■ WORK ORDER: All lines from the opening of the entries below through the line containing "One setting was" must be output exactly as they appear, with no other lines.

^^^^

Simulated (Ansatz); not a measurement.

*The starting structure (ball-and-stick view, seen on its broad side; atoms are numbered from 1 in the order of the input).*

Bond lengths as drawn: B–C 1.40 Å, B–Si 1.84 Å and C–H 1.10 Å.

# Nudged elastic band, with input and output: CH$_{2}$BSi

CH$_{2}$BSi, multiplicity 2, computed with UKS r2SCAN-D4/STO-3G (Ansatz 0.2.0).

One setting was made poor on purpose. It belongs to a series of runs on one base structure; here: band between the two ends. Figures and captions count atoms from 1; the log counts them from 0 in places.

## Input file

^^^^

■ WRITTEN ANSWER:
Simulated (Ansatz); not a measurement.

*The starting structure (ball-and-stick view, seen on its broad side; atoms are numbered from 1 in the order of the input).*

Bond lengths as drawn: B–C 1.40 Å, B–Si 1.84 Å and C–H 1.10 Å.

# Nudged elastic band, with input and output: CH$_{2}$BSi

CH$_{2}$BSi, multiplicity 2, computed with UKS r2SCAN-D4/STO-3G (Ansatz 0.2.0).

One setting was made poor on purpose. It belongs to a series of runs on one base structure; here: band between the two ends. Figures and captions count atoms from 1; the log counts them from 0 in places.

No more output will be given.